An exact transcription of the data below, complete and unaltered, is the expected answer.

----- DATASET EXCERPTS -----
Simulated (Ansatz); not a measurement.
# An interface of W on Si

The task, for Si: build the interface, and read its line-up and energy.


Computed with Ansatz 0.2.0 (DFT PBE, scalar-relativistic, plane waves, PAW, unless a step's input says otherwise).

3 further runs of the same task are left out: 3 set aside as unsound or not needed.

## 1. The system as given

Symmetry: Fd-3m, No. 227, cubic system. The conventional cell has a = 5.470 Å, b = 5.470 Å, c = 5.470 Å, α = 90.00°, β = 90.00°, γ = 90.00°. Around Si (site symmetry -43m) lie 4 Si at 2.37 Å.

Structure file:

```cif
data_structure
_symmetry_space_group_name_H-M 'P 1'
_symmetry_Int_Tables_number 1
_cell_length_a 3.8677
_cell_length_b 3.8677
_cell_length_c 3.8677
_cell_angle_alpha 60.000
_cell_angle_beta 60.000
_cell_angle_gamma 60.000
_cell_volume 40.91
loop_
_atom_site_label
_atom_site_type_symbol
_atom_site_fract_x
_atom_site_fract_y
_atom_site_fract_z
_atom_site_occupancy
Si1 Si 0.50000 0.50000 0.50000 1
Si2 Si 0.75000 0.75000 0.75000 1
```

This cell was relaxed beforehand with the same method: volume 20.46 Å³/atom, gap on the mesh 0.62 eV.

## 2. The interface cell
-----

WORKED SOLUTION:
Simulated (Ansatz); not a measurement.
# An interface of W on Si

The task, for Si: build the interface, and read its line-up and energy.


Computed with Ansatz 0.2.0 (DFT PBE, scalar-relativistic, plane waves, PAW, unless a step's input says otherwise).

3 further runs of the same task are left out: 3 set aside as unsound or not needed.

## 1. The system as given

Symmetry: Fd-3m, No. 227, cubic system. The conventional cell has a = 5.470 Å, b = 5.470 Å, c = 5.470 Å, α = 90.00°, β = 90.00°, γ = 90.00°. Around Si (site symmetry -43m) lie 4 Si at 2.37 Å.

Structure file:

```cif
data_structure
_symmetry_space_group_name_H-M 'P 1'
_symmetry_Int_Tables_number 1
_cell_length_a 3.8677
_cell_length_b 3.8677
_cell_length_c 3.8677
_cell_angle_alpha 60.000
_cell_angle_beta 60.000
_cell_angle_gamma 60.000
_cell_volume 40.91
loop_
_atom_site_label
_atom_site_type_symbol
_atom_site_fract_x
_atom_site_fract_y
_atom_site_fract_z
_atom_site_occupancy
Si1 Si 0.50000 0.50000 0.50000 1
Si2 Si 0.75000 0.75000 0.75000 1
```

This cell was relaxed beforehand with the same method: volume 20.46 Å³/atom, gap on the mesh 0.62 eV.

## 2. The interface cell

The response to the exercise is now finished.